-- Supplied information --

+---+

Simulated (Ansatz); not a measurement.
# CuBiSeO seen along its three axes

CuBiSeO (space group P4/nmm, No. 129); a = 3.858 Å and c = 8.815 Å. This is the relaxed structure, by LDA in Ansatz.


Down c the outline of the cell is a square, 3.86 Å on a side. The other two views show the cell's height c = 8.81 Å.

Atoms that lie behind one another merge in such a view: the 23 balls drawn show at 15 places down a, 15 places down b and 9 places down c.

+---+

-- Requirement --
Output the entries above exactly, please, with nothing dropped.

-- Exercise output --
Simulated (Ansatz); not a measurement.
# CuBiSeO seen along its three axes

CuBiSeO (space group P4/nmm, No. 129); a = 3.858 Å and c = 8.815 Å. This is the relaxed structure, by LDA in Ansatz.


Down c the outline of the cell is a square, 3.86 Å on a side. The other two views show the cell's height c = 8.81 Å.

Atoms that lie behind one another merge in such a view: the 23 balls drawn show at 15 places down a, 15 places down b and 9 places down c.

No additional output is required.